Assigned task – Give again the entries below exactly, beginning at the first line and ending at the line with "The computed numbers".

Excerpted records –
******************************

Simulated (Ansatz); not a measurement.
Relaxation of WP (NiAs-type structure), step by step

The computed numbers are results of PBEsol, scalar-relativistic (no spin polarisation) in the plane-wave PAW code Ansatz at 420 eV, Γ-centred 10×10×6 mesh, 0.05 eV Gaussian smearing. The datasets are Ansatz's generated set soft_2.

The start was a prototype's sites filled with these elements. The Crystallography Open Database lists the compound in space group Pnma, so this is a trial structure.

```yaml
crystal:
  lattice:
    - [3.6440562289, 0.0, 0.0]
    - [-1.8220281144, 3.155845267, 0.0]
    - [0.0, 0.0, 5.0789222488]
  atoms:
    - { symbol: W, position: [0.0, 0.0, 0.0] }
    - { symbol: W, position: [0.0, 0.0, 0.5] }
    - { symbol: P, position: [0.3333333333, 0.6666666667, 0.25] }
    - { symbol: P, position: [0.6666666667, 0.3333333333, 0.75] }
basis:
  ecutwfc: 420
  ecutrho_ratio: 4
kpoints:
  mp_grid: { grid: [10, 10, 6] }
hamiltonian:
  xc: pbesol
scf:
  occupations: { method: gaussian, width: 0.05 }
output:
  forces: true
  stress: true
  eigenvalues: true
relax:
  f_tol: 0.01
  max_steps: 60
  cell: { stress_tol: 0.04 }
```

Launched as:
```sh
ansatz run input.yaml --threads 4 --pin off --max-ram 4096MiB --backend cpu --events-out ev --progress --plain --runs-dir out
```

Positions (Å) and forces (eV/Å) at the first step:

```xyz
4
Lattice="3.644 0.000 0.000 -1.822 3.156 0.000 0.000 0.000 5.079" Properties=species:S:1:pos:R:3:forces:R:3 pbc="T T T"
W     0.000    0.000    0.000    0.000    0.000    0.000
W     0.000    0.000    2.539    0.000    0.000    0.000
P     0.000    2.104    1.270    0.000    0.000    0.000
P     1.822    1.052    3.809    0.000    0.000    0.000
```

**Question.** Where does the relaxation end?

******************************

Response area –
Simulated (Ansatz); not a measurement.
Relaxation of WP (NiAs-type structure), step by step

The computed numbers are results of PBEsol, scalar-relativistic (no spin polarisation) in the plane-wave PAW code Ansatz at 420 eV, Γ-centred 10×10×6 mesh, 0.05 eV Gaussian smearing. The datasets are Ansatz's generated set soft_2.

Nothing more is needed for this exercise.